ASSIGNMENT
Scan the records below for the line with "3-layer 2H-MoTe2 (2H stacking) in" and the line with "[Hosts, paths, dates, database". Repeat those two lines and every line between them exactly, and nothing else.

DATASET ENTRIES
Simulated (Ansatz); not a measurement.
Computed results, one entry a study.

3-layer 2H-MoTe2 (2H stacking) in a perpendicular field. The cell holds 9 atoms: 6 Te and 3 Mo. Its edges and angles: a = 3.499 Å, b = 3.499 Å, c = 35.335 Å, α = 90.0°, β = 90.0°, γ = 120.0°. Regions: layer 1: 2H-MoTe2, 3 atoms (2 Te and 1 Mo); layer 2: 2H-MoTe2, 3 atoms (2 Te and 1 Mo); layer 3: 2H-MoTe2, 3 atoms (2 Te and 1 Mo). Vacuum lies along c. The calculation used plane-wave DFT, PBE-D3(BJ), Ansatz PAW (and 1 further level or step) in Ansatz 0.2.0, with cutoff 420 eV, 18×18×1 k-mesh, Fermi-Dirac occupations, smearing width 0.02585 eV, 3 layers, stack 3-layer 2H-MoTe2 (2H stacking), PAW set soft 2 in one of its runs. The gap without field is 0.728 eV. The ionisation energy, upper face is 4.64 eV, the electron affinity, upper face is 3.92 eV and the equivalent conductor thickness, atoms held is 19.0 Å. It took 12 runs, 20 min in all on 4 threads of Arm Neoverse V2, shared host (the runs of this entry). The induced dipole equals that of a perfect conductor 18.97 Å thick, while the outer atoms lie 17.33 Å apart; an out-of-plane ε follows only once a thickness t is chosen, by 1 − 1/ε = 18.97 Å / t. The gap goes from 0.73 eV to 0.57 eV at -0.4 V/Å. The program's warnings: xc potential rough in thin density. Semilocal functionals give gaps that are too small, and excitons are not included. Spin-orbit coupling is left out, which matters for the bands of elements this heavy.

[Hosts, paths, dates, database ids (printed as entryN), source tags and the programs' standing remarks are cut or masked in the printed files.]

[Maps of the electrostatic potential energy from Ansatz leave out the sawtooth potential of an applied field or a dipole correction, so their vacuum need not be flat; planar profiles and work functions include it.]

EXERCISE OUTPUT
3-layer 2H-MoTe2 (2H stacking) in a perpendicular field. The cell holds 9 atoms: 6 Te and 3 Mo. Its edges and angles: a = 3.499 Å, b = 3.499 Å, c = 35.335 Å, α = 90.0°, β = 90.0°, γ = 120.0°. Regions: layer 1: 2H-MoTe2, 3 atoms (2 Te and 1 Mo); layer 2: 2H-MoTe2, 3 atoms (2 Te and 1 Mo); layer 3: 2H-MoTe2, 3 atoms (2 Te and 1 Mo). Vacuum lies along c. The calculation used plane-wave DFT, PBE-D3(BJ), Ansatz PAW (and 1 further level or step) in Ansatz 0.2.0, with cutoff 420 eV, 18×18×1 k-mesh, Fermi-Dirac occupations, smearing width 0.02585 eV, 3 layers, stack 3-layer 2H-MoTe2 (2H stacking), PAW set soft 2 in one of its runs. The gap without field is 0.728 eV. The ionisation energy, upper face is 4.64 eV, the electron affinity, upper face is 3.92 eV and the equivalent conductor thickness, atoms held is 19.0 Å. It took 12 runs, 20 min in all on 4 threads of Arm Neoverse V2, shared host (the runs of this entry). The induced dipole equals that of a perfect conductor 18.97 Å thick, while the outer atoms lie 17.33 Å apart; an out-of-plane ε follows only once a thickness t is chosen, by 1 − 1/ε = 18.97 Å / t. The gap goes from 0.73 eV to 0.57 eV at -0.4 V/Å. The program's warnings: xc potential rough in thin density. Semilocal functionals give gaps that are too small, and excitons are not included. Spin-orbit coupling is left out, which matters for the bands of elements this heavy.

[Hosts, paths, dates, database ids (printed as entryN), source tags and the programs' standing remarks are cut or masked in the printed files.]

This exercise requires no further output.